## Assignment
Each line below should be reproduced without any alteration.

## Raw data
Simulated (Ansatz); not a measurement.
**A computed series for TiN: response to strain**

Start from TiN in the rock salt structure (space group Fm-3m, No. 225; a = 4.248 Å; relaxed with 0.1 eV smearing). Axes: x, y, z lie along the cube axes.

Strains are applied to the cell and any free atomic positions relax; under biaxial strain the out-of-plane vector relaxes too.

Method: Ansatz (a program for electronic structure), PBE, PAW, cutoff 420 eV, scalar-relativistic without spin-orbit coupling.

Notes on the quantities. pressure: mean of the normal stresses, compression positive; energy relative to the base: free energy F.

## Result
Simulated (Ansatz); not a measurement.
**A computed series for TiN: response to strain**

Start from TiN in the rock salt structure (space group Fm-3m, No. 225; a = 4.248 Å; relaxed with 0.1 eV smearing). Axes: x, y, z lie along the cube axes.

Strains are applied to the cell and any free atomic positions relax; under biaxial strain the out-of-plane vector relaxes too.

Method: Ansatz (a program for electronic structure), PBE, PAW, cutoff 420 eV, scalar-relativistic without spin-orbit coupling.

Notes on the quantities. pressure: mean of the normal stresses, compression positive; energy relative to the base: free energy F.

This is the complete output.